Input data ->
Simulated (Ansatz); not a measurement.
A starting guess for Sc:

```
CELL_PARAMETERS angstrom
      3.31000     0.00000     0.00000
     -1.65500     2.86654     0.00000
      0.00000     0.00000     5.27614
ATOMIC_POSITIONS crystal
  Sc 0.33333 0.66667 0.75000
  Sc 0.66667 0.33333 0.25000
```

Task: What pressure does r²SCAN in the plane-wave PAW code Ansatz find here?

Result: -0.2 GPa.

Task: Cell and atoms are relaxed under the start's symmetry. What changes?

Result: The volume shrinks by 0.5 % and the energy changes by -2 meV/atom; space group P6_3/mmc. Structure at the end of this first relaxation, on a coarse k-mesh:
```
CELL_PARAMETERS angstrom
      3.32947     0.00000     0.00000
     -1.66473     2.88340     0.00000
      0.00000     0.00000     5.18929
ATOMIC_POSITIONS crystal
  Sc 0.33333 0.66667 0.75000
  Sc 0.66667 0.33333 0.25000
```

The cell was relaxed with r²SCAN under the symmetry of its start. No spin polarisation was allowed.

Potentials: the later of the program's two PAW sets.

Action item ->
Every line in the material must be repeated verbatim.

Result ->
Simulated (Ansatz); not a measurement.
A starting guess for Sc:

```
CELL_PARAMETERS angstrom
      3.31000     0.00000     0.00000
     -1.65500     2.86654     0.00000
      0.00000     0.00000     5.27614
ATOMIC_POSITIONS crystal
  Sc 0.33333 0.66667 0.75000
  Sc 0.66667 0.33333 0.25000
```

Task: What pressure does r²SCAN in the plane-wave PAW code Ansatz find here?

Result: -0.2 GPa.

Task: Cell and atoms are relaxed under the start's symmetry. What changes?

Result: The volume shrinks by 0.5 % and the energy changes by -2 meV/atom; space group P6_3/mmc. Structure at the end of this first relaxation, on a coarse k-mesh:
```
CELL_PARAMETERS angstrom
      3.32947     0.00000     0.00000
     -1.66473     2.88340     0.00000
      0.00000     0.00000     5.18929
ATOMIC_POSITIONS crystal
  Sc 0.33333 0.66667 0.75000
  Sc 0.66667 0.33333 0.25000
```

The cell was relaxed with r²SCAN under the symmetry of its start. No spin polarisation was allowed.

Potentials: the later of the program's two PAW sets.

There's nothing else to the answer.